▸ **Recorded data**
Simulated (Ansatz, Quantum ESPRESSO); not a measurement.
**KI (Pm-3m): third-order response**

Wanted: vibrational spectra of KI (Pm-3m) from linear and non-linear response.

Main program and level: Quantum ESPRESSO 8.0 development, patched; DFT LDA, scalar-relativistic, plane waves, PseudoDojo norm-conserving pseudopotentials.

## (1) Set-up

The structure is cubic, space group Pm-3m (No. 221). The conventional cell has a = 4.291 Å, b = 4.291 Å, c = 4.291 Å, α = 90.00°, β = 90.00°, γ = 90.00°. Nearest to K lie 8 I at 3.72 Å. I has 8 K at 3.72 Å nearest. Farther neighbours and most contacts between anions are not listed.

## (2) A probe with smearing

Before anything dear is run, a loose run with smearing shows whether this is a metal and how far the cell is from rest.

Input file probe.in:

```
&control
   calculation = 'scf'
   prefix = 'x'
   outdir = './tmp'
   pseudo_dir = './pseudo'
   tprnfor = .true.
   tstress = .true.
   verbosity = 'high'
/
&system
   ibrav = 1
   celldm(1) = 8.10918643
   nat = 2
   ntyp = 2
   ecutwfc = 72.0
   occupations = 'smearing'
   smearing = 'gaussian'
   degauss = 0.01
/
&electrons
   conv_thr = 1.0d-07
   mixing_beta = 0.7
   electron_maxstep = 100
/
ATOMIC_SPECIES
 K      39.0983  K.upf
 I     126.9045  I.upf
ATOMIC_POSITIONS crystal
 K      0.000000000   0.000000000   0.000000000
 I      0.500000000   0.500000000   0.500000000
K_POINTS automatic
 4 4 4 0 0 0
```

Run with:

▸ **Exercise**
Write the records out once more. Change nothing.

▸ **Worked solution**
Simulated (Ansatz, Quantum ESPRESSO); not a measurement.
**KI (Pm-3m): third-order response**

Wanted: vibrational spectra of KI (Pm-3m) from linear and non-linear response.

Main program and level: Quantum ESPRESSO 8.0 development, patched; DFT LDA, scalar-relativistic, plane waves, PseudoDojo norm-conserving pseudopotentials.

## (1) Set-up

The structure is cubic, space group Pm-3m (No. 221). The conventional cell has a = 4.291 Å, b = 4.291 Å, c = 4.291 Å, α = 90.00°, β = 90.00°, γ = 90.00°. Nearest to K lie 8 I at 3.72 Å. I has 8 K at 3.72 Å nearest. Farther neighbours and most contacts between anions are not listed.

## (2) A probe with smearing

Before anything dear is run, a loose run with smearing shows whether this is a metal and how far the cell is from rest.

Input file probe.in:

```
&control
   calculation = 'scf'
   prefix = 'x'
   outdir = './tmp'
   pseudo_dir = './pseudo'
   tprnfor = .true.
   tstress = .true.
   verbosity = 'high'
/
&system
   ibrav = 1
   celldm(1) = 8.10918643
   nat = 2
   ntyp = 2
   ecutwfc = 72.0
   occupations = 'smearing'
   smearing = 'gaussian'
   degauss = 0.01
/
&electrons
   conv_thr = 1.0d-07
   mixing_beta = 0.7
   electron_maxstep = 100
/
ATOMIC_SPECIES
 K      39.0983  K.upf
 I     126.9045  I.upf
ATOMIC_POSITIONS crystal
 K      0.000000000   0.000000000   0.000000000
 I      0.500000000   0.500000000   0.500000000
K_POINTS automatic
 4 4 4 0 0 0
```

Run with:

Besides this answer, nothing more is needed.